**Supplied data**:
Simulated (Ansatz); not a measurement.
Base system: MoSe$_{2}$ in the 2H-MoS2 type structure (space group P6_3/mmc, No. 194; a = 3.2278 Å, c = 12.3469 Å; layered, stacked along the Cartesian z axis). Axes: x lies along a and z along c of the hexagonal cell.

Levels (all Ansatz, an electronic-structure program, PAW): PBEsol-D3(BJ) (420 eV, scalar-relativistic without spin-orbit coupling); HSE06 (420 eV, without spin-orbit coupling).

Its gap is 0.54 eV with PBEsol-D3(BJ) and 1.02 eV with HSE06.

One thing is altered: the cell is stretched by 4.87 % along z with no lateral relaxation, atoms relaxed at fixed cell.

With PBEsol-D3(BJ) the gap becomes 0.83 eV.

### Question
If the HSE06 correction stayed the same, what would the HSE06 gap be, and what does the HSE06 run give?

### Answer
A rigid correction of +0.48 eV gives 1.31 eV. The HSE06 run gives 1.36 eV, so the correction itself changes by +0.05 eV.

**Work instruction**: Would you retype exactly the lines above, from the line with "Levels (all Ansatz, an" to the line with "Its gap is 0.54", with both end lines kept and nothing more?

**Response**:
Levels (all Ansatz, an electronic-structure program, PAW): PBEsol-D3(BJ) (420 eV, scalar-relativistic without spin-orbit coupling); HSE06 (420 eV, without spin-orbit coupling).

Its gap is 0.54 eV with PBEsol-D3(BJ) and 1.02 eV with HSE06.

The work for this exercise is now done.